■ Given information
——
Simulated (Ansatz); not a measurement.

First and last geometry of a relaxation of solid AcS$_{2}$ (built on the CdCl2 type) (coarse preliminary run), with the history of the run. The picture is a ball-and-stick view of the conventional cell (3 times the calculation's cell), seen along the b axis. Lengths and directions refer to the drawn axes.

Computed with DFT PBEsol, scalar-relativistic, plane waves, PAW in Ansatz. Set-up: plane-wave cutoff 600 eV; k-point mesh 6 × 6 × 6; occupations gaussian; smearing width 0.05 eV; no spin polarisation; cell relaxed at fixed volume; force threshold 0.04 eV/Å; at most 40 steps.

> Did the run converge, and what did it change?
——

■ Assignment
All of the records above are to be returned exactly as they stand.

■ Expected answer
Simulated (Ansatz); not a measurement.

First and last geometry of a relaxation of solid AcS$_{2}$ (built on the CdCl2 type) (coarse preliminary run), with the history of the run. The picture is a ball-and-stick view of the conventional cell (3 times the calculation's cell), seen along the b axis. Lengths and directions refer to the drawn axes.

Computed with DFT PBEsol, scalar-relativistic, plane waves, PAW in Ansatz. Set-up: plane-wave cutoff 600 eV; k-point mesh 6 × 6 × 6; occupations gaussian; smearing width 0.05 eV; no spin polarisation; cell relaxed at fixed volume; force threshold 0.04 eV/Å; at most 40 steps.

> Did the run converge, and what did it change?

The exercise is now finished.